> _SOURCE INFORMATION_
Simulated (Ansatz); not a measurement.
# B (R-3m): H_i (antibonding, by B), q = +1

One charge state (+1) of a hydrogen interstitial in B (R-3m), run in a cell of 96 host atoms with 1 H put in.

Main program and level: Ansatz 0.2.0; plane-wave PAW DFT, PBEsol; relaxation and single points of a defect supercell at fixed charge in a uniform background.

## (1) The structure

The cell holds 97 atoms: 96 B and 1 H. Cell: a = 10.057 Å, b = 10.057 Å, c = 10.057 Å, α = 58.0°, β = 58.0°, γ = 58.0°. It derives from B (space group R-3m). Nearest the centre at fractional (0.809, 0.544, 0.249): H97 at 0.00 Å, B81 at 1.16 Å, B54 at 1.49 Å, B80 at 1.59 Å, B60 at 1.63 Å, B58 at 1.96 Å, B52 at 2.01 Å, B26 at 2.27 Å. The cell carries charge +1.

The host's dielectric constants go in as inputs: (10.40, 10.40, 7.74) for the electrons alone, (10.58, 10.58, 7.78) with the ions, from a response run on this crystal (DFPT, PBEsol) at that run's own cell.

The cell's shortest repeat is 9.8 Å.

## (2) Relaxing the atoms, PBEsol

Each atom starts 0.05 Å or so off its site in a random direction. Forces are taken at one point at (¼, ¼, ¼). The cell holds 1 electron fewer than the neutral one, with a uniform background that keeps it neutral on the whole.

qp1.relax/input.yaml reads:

> _TASK ITEM_
From the first line above through the line that contains "Each atom starts", quote each line exactly. Output nothing more.

> _TASK SOLUTION_
Simulated (Ansatz); not a measurement.
# B (R-3m): H_i (antibonding, by B), q = +1

One charge state (+1) of a hydrogen interstitial in B (R-3m), run in a cell of 96 host atoms with 1 H put in.

Main program and level: Ansatz 0.2.0; plane-wave PAW DFT, PBEsol; relaxation and single points of a defect supercell at fixed charge in a uniform background.

## (1) The structure

The cell holds 97 atoms: 96 B and 1 H. Cell: a = 10.057 Å, b = 10.057 Å, c = 10.057 Å, α = 58.0°, β = 58.0°, γ = 58.0°. It derives from B (space group R-3m). Nearest the centre at fractional (0.809, 0.544, 0.249): H97 at 0.00 Å, B81 at 1.16 Å, B54 at 1.49 Å, B80 at 1.59 Å, B60 at 1.63 Å, B58 at 1.96 Å, B52 at 2.01 Å, B26 at 2.27 Å. The cell carries charge +1.

The host's dielectric constants go in as inputs: (10.40, 10.40, 7.74) for the electrons alone, (10.58, 10.58, 7.78) with the ions, from a response run on this crystal (DFPT, PBEsol) at that run's own cell.

The cell's shortest repeat is 9.8 Å.

## (2) Relaxing the atoms, PBEsol

Each atom starts 0.05 Å or so off its site in a random direction. Forces are taken at one point at (¼, ¼, ¼). The cell holds 1 electron fewer than the neutral one, with a uniform background that keeps it neutral on the whole.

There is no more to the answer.